* _WORK INSTRUCTION_: Quote the entries below from the line with "## 1. The structure" through the line with "## 2. Relaxing the atoms, PBEsol", both ends included, and only those lines.

* _RECORD SET_:
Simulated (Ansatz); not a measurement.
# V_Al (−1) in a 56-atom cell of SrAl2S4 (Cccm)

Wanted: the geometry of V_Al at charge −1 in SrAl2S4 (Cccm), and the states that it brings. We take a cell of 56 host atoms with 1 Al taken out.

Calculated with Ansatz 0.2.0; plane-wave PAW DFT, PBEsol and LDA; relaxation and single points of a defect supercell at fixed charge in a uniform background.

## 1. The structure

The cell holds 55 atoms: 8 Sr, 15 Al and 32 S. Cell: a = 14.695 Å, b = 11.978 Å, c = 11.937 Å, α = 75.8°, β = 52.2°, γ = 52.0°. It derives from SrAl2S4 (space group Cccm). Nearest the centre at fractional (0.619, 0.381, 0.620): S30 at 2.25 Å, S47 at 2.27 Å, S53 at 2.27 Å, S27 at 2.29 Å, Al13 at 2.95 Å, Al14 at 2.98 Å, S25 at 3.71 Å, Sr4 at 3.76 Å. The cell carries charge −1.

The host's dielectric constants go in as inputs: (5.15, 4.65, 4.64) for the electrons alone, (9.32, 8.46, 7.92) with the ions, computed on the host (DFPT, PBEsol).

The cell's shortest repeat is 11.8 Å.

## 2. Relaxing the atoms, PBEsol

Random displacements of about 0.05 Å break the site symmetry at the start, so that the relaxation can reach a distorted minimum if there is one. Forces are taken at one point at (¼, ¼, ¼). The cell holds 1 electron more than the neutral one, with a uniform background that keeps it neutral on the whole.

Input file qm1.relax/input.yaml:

* _RESPONSE_:
## 1. The structure

The cell holds 55 atoms: 8 Sr, 15 Al and 32 S. Cell: a = 14.695 Å, b = 11.978 Å, c = 11.937 Å, α = 75.8°, β = 52.2°, γ = 52.0°. It derives from SrAl2S4 (space group Cccm). Nearest the centre at fractional (0.619, 0.381, 0.620): S30 at 2.25 Å, S47 at 2.27 Å, S53 at 2.27 Å, S27 at 2.29 Å, Al13 at 2.95 Å, Al14 at 2.98 Å, S25 at 3.71 Å, Sr4 at 3.76 Å. The cell carries charge −1.

The host's dielectric constants go in as inputs: (5.15, 4.65, 4.64) for the electrons alone, (9.32, 8.46, 7.92) with the ions, computed on the host (DFPT, PBEsol).

The cell's shortest repeat is 11.8 Å.

## 2. Relaxing the atoms, PBEsol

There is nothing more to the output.